WORK ITEM: The entries below must be restated word for word.

☆ ☆ ☆

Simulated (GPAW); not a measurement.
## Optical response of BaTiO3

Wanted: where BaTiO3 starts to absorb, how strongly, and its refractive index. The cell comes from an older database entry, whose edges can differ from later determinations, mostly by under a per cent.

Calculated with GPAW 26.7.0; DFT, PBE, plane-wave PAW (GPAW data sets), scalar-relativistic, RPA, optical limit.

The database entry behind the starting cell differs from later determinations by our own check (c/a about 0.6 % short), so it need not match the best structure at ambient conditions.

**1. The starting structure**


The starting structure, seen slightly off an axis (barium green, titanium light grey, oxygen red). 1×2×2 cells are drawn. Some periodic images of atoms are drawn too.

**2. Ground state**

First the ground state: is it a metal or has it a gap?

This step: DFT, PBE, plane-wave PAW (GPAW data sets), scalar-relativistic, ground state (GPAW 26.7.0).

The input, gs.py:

☆ ☆ ☆

EXERCISE RESPONSE:
Simulated (GPAW); not a measurement.
## Optical response of BaTiO3

Wanted: where BaTiO3 starts to absorb, how strongly, and its refractive index. The cell comes from an older database entry, whose edges can differ from later determinations, mostly by under a per cent.

Calculated with GPAW 26.7.0; DFT, PBE, plane-wave PAW (GPAW data sets), scalar-relativistic, RPA, optical limit.

The database entry behind the starting cell differs from later determinations by our own check (c/a about 0.6 % short), so it need not match the best structure at ambient conditions.

**1. The starting structure**


The starting structure, seen slightly off an axis (barium green, titanium light grey, oxygen red). 1×2×2 cells are drawn. Some periodic images of atoms are drawn too.

**2. Ground state**

First the ground state: is it a metal or has it a gap?

This step: DFT, PBE, plane-wave PAW (GPAW data sets), scalar-relativistic, ground state (GPAW 26.7.0).

The input, gs.py:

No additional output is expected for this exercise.